| DATA LISTING |
____________

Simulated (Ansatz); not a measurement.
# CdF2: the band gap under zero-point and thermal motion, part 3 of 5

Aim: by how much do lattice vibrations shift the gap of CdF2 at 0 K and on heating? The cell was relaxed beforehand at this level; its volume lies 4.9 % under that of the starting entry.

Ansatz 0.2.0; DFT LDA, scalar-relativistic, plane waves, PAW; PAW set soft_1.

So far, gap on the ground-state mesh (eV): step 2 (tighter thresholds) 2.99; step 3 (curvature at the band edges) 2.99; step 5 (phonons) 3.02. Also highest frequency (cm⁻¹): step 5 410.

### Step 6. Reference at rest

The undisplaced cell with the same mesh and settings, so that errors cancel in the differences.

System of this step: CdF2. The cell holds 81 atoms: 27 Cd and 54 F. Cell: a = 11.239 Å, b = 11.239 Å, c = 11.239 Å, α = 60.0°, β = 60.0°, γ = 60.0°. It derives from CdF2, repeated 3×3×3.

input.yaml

____________

| ASSIGNED TASK |
Each line from the top of the material above, through the one that contains "Ansatz 0.2.0; DFT", should be restated word for word.

| WRITTEN ANSWER |
Simulated (Ansatz); not a measurement.
# CdF2: the band gap under zero-point and thermal motion, part 3 of 5

Aim: by how much do lattice vibrations shift the gap of CdF2 at 0 K and on heating? The cell was relaxed beforehand at this level; its volume lies 4.9 % under that of the starting entry.

Ansatz 0.2.0; DFT LDA, scalar-relativistic, plane waves, PAW; PAW set soft_1.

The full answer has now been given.